EXERCISE: Please reproduce exactly the lines that begin the listing below, up to and including the line where "0.037 mol of" occurs.

DATASET RECORDS:
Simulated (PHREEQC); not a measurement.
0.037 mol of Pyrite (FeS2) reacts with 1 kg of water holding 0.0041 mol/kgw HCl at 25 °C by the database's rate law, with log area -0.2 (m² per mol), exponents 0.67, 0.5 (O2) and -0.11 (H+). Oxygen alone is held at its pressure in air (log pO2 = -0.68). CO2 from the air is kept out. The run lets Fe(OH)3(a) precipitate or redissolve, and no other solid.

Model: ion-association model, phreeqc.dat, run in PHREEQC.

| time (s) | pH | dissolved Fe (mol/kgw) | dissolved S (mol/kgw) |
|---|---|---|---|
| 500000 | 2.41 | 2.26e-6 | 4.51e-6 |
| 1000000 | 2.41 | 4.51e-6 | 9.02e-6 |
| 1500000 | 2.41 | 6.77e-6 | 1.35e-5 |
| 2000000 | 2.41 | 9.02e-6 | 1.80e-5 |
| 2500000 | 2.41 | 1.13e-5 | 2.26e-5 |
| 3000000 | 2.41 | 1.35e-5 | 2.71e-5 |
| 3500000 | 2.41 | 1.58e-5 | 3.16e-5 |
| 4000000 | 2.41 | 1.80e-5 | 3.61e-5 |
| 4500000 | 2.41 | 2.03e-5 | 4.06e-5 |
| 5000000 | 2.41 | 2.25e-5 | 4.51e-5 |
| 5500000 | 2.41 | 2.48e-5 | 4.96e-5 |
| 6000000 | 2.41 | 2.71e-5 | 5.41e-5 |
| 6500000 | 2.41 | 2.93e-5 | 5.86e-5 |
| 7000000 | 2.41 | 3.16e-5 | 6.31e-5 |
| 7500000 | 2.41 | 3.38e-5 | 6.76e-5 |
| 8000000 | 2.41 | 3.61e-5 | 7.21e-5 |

TASK RESPONSE:
Simulated (PHREEQC); not a measurement.
0.037 mol of Pyrite (FeS2) reacts with 1 kg of water holding 0.0041 mol/kgw HCl at 25 °C by the database's rate law, with log area -0.2 (m² per mol), exponents 0.67, 0.5 (O2) and -0.11 (H+). Oxygen alone is held at its pressure in air (log pO2 = -0.68). CO2 from the air is kept out. The run lets Fe(OH)3(a) precipitate or redissolve, and no other solid.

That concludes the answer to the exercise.